> WORK INSTRUCTION:
Only the lines below starting at the one that contains "# CCSDTQ/STO-3G run" and ending at the one that contains "### Step 2." are to be reproduced, exactly and with both ends kept.

────────────────

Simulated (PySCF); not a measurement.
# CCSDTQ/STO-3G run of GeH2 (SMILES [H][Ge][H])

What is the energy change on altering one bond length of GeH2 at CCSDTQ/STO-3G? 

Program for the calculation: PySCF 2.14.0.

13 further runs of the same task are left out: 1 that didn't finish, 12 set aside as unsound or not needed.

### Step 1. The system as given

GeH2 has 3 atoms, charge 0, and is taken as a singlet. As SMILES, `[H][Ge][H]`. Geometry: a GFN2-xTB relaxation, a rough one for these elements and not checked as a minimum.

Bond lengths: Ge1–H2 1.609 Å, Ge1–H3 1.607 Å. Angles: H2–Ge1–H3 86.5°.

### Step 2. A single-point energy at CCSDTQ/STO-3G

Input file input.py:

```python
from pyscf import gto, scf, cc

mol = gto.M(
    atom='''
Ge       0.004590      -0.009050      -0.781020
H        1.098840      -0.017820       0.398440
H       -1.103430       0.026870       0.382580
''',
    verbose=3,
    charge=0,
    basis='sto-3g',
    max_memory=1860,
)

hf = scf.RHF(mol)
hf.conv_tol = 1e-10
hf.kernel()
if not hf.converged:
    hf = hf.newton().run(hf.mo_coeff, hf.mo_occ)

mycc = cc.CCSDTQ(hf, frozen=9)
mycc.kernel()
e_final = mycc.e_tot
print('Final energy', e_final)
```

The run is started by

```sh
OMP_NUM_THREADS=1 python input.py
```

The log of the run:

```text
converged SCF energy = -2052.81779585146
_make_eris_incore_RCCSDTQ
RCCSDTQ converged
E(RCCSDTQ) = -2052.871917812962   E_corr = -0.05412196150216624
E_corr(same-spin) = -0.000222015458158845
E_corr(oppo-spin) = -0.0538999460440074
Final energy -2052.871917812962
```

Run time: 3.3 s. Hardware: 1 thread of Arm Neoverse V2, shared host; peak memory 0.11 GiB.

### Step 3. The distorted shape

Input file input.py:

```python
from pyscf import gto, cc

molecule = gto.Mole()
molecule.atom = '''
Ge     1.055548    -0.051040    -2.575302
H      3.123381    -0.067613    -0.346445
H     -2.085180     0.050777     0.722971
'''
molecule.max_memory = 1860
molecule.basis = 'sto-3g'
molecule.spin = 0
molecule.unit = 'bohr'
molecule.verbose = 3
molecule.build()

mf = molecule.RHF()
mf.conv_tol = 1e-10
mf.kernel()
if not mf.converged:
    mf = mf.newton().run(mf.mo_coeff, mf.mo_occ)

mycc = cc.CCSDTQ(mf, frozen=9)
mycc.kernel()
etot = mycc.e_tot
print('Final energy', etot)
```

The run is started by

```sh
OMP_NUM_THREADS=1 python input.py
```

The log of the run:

────────────────

> EXERCISE RESPONSE:
# CCSDTQ/STO-3G run of GeH2 (SMILES [H][Ge][H])

What is the energy change on altering one bond length of GeH2 at CCSDTQ/STO-3G? 

Program for the calculation: PySCF 2.14.0.

13 further runs of the same task are left out: 1 that didn't finish, 12 set aside as unsound or not needed.

### Step 1. The system as given

GeH2 has 3 atoms, charge 0, and is taken as a singlet. As SMILES, `[H][Ge][H]`. Geometry: a GFN2-xTB relaxation, a rough one for these elements and not checked as a minimum.

Bond lengths: Ge1–H2 1.609 Å, Ge1–H3 1.607 Å. Angles: H2–Ge1–H3 86.5°.

### Step 2. A single-point energy at CCSDTQ/STO-3G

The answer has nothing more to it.